◆ Work order ◆
Return exactly the lines below, starting with the one that has "11 | 15.15 | -0.01 |" and going on through the one that has "0.00 | 21.1 |".

◆ Data for review ◆
★ ★ ★ ★

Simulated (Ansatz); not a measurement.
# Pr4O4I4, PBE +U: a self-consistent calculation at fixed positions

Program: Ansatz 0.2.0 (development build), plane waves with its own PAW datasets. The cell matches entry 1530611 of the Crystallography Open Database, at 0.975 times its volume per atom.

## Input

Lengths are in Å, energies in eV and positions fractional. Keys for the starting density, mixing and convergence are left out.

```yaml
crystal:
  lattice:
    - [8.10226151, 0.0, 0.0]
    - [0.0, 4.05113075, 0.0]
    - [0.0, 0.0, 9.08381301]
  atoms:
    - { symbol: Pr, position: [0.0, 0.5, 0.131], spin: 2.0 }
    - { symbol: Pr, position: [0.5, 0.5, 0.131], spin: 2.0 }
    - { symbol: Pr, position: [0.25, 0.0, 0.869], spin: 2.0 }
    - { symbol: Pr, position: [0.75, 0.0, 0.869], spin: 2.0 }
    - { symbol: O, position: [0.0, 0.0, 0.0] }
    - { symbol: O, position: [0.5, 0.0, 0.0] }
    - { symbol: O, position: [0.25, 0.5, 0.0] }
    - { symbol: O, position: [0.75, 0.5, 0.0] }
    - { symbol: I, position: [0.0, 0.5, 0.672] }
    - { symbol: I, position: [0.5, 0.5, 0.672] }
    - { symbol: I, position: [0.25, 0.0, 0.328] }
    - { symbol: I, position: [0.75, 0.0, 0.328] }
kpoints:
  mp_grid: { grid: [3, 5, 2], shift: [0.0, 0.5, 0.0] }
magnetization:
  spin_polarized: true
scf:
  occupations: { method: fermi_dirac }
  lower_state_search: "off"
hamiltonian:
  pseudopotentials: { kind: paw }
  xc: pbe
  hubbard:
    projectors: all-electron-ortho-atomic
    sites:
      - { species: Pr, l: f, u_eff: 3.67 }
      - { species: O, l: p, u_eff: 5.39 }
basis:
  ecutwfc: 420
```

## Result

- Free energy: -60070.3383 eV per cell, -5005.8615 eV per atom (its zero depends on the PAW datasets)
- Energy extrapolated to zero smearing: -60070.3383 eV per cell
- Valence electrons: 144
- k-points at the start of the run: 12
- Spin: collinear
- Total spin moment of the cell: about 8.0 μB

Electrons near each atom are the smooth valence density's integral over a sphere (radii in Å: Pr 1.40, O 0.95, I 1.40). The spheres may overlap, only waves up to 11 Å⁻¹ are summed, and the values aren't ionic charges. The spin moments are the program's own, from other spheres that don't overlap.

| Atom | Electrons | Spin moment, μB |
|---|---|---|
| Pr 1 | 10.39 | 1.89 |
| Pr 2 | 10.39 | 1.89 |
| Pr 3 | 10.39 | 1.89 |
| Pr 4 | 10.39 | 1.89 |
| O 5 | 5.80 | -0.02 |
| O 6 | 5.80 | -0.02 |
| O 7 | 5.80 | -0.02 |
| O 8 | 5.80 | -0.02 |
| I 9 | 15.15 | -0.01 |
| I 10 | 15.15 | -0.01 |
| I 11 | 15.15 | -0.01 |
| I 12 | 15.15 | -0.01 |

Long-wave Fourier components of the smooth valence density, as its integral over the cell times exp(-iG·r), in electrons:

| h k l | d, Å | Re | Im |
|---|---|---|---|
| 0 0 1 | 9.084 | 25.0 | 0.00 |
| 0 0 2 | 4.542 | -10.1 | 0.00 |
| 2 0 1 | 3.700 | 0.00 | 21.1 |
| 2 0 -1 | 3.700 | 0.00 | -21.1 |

★ ★ ★ ★

◆ Your response ◆
| I 11 | 15.15 | -0.01 |
| I 12 | 15.15 | -0.01 |

Long-wave Fourier components of the smooth valence density, as its integral over the cell times exp(-iG·r), in electrons:

| h k l | d, Å | Re | Im |
|---|---|---|---|
| 0 0 1 | 9.084 | 25.0 | 0.00 |
| 0 0 2 | 4.542 | -10.1 | 0.00 |
| 2 0 1 | 3.700 | 0.00 | 21.1 |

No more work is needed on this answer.